**EXERCISE:**
From the line with "The r2SCAN gap" to the line with "The meshes of", retype every line exactly, including those two, and leave out the rest of the data below.

**SOURCE INFORMATION:**
-----
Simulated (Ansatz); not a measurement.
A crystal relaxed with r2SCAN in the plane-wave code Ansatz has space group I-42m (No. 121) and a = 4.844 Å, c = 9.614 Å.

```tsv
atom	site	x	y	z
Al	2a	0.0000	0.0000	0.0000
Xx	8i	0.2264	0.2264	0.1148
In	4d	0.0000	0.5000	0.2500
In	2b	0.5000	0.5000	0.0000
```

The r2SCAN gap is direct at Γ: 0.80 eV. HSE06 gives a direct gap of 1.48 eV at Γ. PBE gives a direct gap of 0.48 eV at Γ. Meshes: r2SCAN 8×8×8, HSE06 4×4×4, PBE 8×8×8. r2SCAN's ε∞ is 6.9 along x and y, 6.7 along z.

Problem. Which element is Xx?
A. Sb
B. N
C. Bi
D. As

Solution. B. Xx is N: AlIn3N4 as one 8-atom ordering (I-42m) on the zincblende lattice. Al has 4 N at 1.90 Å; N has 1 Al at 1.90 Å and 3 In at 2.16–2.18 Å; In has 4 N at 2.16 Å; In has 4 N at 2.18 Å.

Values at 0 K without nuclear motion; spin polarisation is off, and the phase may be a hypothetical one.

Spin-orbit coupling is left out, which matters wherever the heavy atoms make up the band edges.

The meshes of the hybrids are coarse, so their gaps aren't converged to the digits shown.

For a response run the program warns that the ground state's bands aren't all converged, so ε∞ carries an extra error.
-----

**RESPONSE AREA:**
The r2SCAN gap is direct at Γ: 0.80 eV. HSE06 gives a direct gap of 1.48 eV at Γ. PBE gives a direct gap of 0.48 eV at Γ. Meshes: r2SCAN 8×8×8, HSE06 4×4×4, PBE 8×8×8. r2SCAN's ε∞ is 6.9 along x and y, 6.7 along z.

Problem. Which element is Xx?
A. Sb
B. N
C. Bi
D. As

Solution. B. Xx is N: AlIn3N4 as one 8-atom ordering (I-42m) on the zincblende lattice. Al has 4 N at 1.90 Å; N has 1 Al at 1.90 Å and 3 In at 2.16–2.18 Å; In has 4 N at 2.16 Å; In has 4 N at 2.18 Å.

Values at 0 K without nuclear motion; spin polarisation is off, and the phase may be a hypothetical one.

Spin-orbit coupling is left out, which matters wherever the heavy atoms make up the band edges.

The meshes of the hybrids are coarse, so their gaps aren't converged to the digits shown.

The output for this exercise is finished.